ACTION ITEM:
Going down the data below, set down exactly the line with "0.00 | -0.81 |" and each line after it through the line with "0.91 | 1.59 |"; no other lines.

INFORMATION SHOWN:
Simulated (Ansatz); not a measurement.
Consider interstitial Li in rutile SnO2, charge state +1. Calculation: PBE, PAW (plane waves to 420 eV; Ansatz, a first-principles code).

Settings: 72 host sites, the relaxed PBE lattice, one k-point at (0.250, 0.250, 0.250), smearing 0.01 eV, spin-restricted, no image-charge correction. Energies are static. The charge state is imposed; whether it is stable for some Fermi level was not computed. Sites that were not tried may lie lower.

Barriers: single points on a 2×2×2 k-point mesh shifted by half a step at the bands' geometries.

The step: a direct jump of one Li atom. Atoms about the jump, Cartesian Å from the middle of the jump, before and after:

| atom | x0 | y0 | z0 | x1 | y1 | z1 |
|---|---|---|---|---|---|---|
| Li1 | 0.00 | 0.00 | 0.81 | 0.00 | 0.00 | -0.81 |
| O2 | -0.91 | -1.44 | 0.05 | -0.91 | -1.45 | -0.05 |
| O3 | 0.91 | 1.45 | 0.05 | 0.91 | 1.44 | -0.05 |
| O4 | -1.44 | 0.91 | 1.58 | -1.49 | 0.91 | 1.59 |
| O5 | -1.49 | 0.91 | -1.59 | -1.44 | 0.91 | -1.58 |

EXERCISE RESPONSE:
| Li1 | 0.00 | 0.00 | 0.81 | 0.00 | 0.00 | -0.81 |
| O2 | -0.91 | -1.44 | 0.05 | -0.91 | -1.45 | -0.05 |
| O3 | 0.91 | 1.45 | 0.05 | 0.91 | 1.44 | -0.05 |
| O4 | -1.44 | 0.91 | 1.58 | -1.49 | 0.91 | 1.59 |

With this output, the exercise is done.